◆ **INFORMATION GIVEN**
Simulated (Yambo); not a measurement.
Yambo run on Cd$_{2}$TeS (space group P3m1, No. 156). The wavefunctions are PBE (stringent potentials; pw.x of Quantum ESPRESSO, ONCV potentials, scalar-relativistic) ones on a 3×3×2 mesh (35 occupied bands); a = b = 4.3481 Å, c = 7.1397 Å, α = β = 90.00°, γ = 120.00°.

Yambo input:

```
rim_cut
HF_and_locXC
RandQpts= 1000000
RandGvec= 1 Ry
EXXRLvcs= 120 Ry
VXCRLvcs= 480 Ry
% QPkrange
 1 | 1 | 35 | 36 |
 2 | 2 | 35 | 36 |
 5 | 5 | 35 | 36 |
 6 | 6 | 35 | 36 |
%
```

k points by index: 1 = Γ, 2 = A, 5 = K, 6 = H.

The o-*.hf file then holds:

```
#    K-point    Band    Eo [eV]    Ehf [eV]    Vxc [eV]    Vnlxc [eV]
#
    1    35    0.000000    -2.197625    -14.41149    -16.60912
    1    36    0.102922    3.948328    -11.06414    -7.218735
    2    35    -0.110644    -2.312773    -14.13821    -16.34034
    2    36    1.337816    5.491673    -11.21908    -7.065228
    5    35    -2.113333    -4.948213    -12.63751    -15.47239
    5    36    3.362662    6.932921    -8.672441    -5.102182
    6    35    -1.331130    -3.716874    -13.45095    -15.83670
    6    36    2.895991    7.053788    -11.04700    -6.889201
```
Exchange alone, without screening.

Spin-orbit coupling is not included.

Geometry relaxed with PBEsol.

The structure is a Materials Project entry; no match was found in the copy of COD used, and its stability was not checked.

◆ **REQUIRED ACTION**
Of all the entries above, retype exactly the lines from the line with "The o-*.hf file" to the line with "Geometry relaxed with PBEsol.", both included, and no others.

◆ **EXERCISE OUTPUT**
The o-*.hf file then holds:

```
#    K-point    Band    Eo [eV]    Ehf [eV]    Vxc [eV]    Vnlxc [eV]
#
    1    35    0.000000    -2.197625    -14.41149    -16.60912
    1    36    0.102922    3.948328    -11.06414    -7.218735
    2    35    -0.110644    -2.312773    -14.13821    -16.34034
    2    36    1.337816    5.491673    -11.21908    -7.065228
    5    35    -2.113333    -4.948213    -12.63751    -15.47239
    5    36    3.362662    6.932921    -8.672441    -5.102182
    6    35    -1.331130    -3.716874    -13.45095    -15.83670
    6    36    2.895991    7.053788    -11.04700    -6.889201
```
Exchange alone, without screening.

Spin-orbit coupling is not included.

Geometry relaxed with PBEsol.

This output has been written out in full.